▶ STORED DATA:
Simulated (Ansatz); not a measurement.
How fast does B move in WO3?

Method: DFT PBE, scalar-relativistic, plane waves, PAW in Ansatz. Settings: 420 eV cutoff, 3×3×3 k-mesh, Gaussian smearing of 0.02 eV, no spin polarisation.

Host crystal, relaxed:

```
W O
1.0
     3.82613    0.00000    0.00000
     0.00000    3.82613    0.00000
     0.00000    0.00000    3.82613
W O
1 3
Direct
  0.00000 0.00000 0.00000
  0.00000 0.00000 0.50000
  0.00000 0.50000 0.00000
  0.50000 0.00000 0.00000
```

▶ WORK ORDER: Write out the data above once more, exactly as it stands.

▶ EXERCISE RESULT:
Simulated (Ansatz); not a measurement.
How fast does B move in WO3?

Method: DFT PBE, scalar-relativistic, plane waves, PAW in Ansatz. Settings: 420 eV cutoff, 3×3×3 k-mesh, Gaussian smearing of 0.02 eV, no spin polarisation.

Host crystal, relaxed:

```
W O
1.0
     3.82613    0.00000    0.00000
     0.00000    3.82613    0.00000
     0.00000    0.00000    3.82613
W O
1 3
Direct
  0.00000 0.00000 0.00000
  0.00000 0.00000 0.50000
  0.00000 0.50000 0.00000
  0.50000 0.00000 0.00000
```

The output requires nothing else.